__EXCERPTED DATA__.
────────────────────────────────────────

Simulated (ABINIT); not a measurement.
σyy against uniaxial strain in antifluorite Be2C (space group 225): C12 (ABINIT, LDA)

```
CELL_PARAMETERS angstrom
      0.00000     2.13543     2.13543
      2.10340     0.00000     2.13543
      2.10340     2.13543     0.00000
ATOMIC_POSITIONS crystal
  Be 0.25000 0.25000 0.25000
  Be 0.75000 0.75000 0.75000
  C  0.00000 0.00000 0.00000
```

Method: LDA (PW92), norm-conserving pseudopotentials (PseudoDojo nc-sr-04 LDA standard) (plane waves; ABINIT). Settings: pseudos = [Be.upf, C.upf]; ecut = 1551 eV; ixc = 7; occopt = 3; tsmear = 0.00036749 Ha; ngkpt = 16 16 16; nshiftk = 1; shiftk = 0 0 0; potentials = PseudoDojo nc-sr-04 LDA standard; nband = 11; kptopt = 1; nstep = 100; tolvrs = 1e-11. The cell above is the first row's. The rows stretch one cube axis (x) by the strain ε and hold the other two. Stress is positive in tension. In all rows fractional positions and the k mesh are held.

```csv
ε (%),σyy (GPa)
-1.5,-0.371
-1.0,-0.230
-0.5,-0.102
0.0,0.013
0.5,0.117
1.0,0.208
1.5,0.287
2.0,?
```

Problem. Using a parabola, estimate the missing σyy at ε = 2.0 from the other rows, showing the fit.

────────────────────────────────────────

__WORK INSTRUCTION__.
Each entry above must be set down again without alteration.

__EXERCISE OUTPUT__.
Simulated (ABINIT); not a measurement.
σyy against uniaxial strain in antifluorite Be2C (space group 225): C12 (ABINIT, LDA)

```
CELL_PARAMETERS angstrom
      0.00000     2.13543     2.13543
      2.10340     0.00000     2.13543
      2.10340     2.13543     0.00000
ATOMIC_POSITIONS crystal
  Be 0.25000 0.25000 0.25000
  Be 0.75000 0.75000 0.75000
  C  0.00000 0.00000 0.00000
```

Method: LDA (PW92), norm-conserving pseudopotentials (PseudoDojo nc-sr-04 LDA standard) (plane waves; ABINIT). Settings: pseudos = [Be.upf, C.upf]; ecut = 1551 eV; ixc = 7; occopt = 3; tsmear = 0.00036749 Ha; ngkpt = 16 16 16; nshiftk = 1; shiftk = 0 0 0; potentials = PseudoDojo nc-sr-04 LDA standard; nband = 11; kptopt = 1; nstep = 100; tolvrs = 1e-11. The cell above is the first row's. The rows stretch one cube axis (x) by the strain ε and hold the other two. Stress is positive in tension. In all rows fractional positions and the k mesh are held.

```csv
ε (%),σyy (GPa)
-1.5,-0.371
-1.0,-0.230
-0.5,-0.102
0.0,0.013
0.5,0.117
1.0,0.208
1.5,0.287
2.0,?
```

Problem. Using a parabola, estimate the missing σyy at ε = 2.0 from the other rows, showing the fit.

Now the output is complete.